*** Opening of Data records ***

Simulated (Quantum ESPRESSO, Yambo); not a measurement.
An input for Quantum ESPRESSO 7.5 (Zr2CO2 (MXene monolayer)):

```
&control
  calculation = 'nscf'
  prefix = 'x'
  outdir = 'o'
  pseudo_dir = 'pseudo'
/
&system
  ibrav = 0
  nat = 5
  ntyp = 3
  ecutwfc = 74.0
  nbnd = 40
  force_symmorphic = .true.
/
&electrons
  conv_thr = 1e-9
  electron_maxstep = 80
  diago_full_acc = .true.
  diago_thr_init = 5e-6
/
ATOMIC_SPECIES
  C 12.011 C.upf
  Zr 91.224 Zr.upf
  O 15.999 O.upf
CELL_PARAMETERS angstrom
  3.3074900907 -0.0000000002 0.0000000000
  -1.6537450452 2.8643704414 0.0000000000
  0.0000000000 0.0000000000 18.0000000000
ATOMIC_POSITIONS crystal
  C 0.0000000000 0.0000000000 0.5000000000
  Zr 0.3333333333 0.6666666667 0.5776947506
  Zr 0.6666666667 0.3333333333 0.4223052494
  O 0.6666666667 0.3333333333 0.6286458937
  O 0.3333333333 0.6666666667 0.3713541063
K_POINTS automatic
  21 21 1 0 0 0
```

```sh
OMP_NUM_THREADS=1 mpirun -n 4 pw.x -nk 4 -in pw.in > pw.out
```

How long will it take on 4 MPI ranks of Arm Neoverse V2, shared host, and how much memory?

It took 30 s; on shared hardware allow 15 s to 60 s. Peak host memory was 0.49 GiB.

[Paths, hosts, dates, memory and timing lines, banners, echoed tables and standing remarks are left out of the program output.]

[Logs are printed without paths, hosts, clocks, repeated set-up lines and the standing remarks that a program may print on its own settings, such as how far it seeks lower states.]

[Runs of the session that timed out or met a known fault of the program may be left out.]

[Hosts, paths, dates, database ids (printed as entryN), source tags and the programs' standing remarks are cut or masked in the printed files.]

*** Close of Data records ***

The lines running from the start of the data through the one that contains "[Paths, hosts, dates, memory" should be reproduced exactly, and only those.

Simulated (Quantum ESPRESSO, Yambo); not a measurement.
An input for Quantum ESPRESSO 7.5 (Zr2CO2 (MXene monolayer)):

```
&control
  calculation = 'nscf'
  prefix = 'x'
  outdir = 'o'
  pseudo_dir = 'pseudo'
/
&system
  ibrav = 0
  nat = 5
  ntyp = 3
  ecutwfc = 74.0
  nbnd = 40
  force_symmorphic = .true.
/
&electrons
  conv_thr = 1e-9
  electron_maxstep = 80
  diago_full_acc = .true.
  diago_thr_init = 5e-6
/
ATOMIC_SPECIES
  C 12.011 C.upf
  Zr 91.224 Zr.upf
  O 15.999 O.upf
CELL_PARAMETERS angstrom
  3.3074900907 -0.0000000002 0.0000000000
  -1.6537450452 2.8643704414 0.0000000000
  0.0000000000 0.0000000000 18.0000000000
ATOMIC_POSITIONS crystal
  C 0.0000000000 0.0000000000 0.5000000000
  Zr 0.3333333333 0.6666666667 0.5776947506
  Zr 0.6666666667 0.3333333333 0.4223052494
  O 0.6666666667 0.3333333333 0.6286458937
  O 0.3333333333 0.6666666667 0.3713541063
K_POINTS automatic
  21 21 1 0 0 0
```

```sh
OMP_NUM_THREADS=1 mpirun -n 4 pw.x -nk 4 -in pw.in > pw.out
```

How long will it take on 4 MPI ranks of Arm Neoverse V2, shared host, and how much memory?

It took 30 s; on shared hardware allow 15 s to 60 s. Peak host memory was 0.49 GiB.

[Paths, hosts, dates, memory and timing lines, banners, echoed tables and standing remarks are left out of the program output.]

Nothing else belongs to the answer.